**Task item:** Below are the records. Retype exactly the lines between the lines holding "System: the Np²⁵⁺" and "### Which curve belongs to which orbital?", inclusive.

**Data for analysis:**
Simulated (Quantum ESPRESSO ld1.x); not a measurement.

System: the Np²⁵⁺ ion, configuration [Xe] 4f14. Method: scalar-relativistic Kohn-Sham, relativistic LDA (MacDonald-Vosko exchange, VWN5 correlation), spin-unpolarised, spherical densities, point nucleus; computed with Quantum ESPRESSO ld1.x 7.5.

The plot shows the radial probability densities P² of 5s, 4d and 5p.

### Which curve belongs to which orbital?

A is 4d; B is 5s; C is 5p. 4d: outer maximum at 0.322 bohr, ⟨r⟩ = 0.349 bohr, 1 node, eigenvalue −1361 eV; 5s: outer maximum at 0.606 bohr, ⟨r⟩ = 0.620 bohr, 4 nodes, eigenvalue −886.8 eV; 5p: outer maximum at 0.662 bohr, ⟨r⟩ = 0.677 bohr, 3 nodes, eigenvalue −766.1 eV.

**Written solution:**
System: the Np²⁵⁺ ion, configuration [Xe] 4f14. Method: scalar-relativistic Kohn-Sham, relativistic LDA (MacDonald-Vosko exchange, VWN5 correlation), spin-unpolarised, spherical densities, point nucleus; computed with Quantum ESPRESSO ld1.x 7.5.

The plot shows the radial probability densities P² of 5s, 4d and 5p.

### Which curve belongs to which orbital?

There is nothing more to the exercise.